— Dataset extract —

-*-*-

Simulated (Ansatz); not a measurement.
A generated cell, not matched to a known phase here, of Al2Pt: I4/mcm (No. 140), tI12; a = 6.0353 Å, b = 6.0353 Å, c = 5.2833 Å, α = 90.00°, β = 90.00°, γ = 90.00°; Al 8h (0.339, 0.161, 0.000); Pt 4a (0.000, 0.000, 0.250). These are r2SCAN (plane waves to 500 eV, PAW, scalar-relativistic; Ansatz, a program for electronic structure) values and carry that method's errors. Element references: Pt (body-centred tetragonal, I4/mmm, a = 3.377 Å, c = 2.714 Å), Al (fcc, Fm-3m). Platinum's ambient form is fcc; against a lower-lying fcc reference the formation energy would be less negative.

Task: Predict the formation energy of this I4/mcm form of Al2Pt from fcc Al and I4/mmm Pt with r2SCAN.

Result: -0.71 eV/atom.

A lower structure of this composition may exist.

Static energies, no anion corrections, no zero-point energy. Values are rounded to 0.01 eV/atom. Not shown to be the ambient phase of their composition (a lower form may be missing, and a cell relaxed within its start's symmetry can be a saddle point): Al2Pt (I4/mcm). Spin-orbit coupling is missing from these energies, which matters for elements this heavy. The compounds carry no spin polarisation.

-*-*-

— Brief —
From the records above, repeat exactly the lines from the one with "Result: -0.71 eV/atom." through the one with "A lower structure", both included.

— Expected answer —
Result: -0.71 eV/atom.

A lower structure of this composition may exist.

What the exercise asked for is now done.